•••••
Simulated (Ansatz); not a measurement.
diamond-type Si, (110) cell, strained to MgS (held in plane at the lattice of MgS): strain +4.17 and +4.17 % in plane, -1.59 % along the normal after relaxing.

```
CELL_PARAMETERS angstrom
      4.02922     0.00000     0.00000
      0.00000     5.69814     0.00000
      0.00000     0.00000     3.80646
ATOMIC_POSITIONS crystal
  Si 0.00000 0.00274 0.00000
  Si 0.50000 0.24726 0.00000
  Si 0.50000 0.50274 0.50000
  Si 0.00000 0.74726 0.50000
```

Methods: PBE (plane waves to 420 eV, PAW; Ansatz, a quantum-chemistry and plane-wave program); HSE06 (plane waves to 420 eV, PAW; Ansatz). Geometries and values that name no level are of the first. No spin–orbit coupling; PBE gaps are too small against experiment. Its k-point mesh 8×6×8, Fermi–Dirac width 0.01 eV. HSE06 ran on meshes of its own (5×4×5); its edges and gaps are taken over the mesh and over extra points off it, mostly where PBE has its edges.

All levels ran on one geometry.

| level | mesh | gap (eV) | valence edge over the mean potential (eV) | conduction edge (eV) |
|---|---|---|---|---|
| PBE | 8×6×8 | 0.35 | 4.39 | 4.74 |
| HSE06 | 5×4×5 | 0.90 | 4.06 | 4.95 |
•••••

## Assigned task
Each entry needs to be transcribed exactly.

## Answer space
Simulated (Ansatz); not a measurement.
diamond-type Si, (110) cell, strained to MgS (held in plane at the lattice of MgS): strain +4.17 and +4.17 % in plane, -1.59 % along the normal after relaxing.

```
CELL_PARAMETERS angstrom
      4.02922     0.00000     0.00000
      0.00000     5.69814     0.00000
      0.00000     0.00000     3.80646
ATOMIC_POSITIONS crystal
  Si 0.00000 0.00274 0.00000
  Si 0.50000 0.24726 0.00000
  Si 0.50000 0.50274 0.50000
  Si 0.00000 0.74726 0.50000
```

Methods: PBE (plane waves to 420 eV, PAW; Ansatz, a quantum-chemistry and plane-wave program); HSE06 (plane waves to 420 eV, PAW; Ansatz). Geometries and values that name no level are of the first. No spin–orbit coupling; PBE gaps are too small against experiment. Its k-point mesh 8×6×8, Fermi–Dirac width 0.01 eV. HSE06 ran on meshes of its own (5×4×5); its edges and gaps are taken over the mesh and over extra points off it, mostly where PBE has its edges.

All levels ran on one geometry.

| level | mesh | gap (eV) | valence edge over the mean potential (eV) | conduction edge (eV) |
|---|---|---|---|---|
| PBE | 8×6×8 | 0.35 | 4.39 | 4.74 |
| HSE06 | 5×4×5 | 0.90 | 4.06 | 4.95 |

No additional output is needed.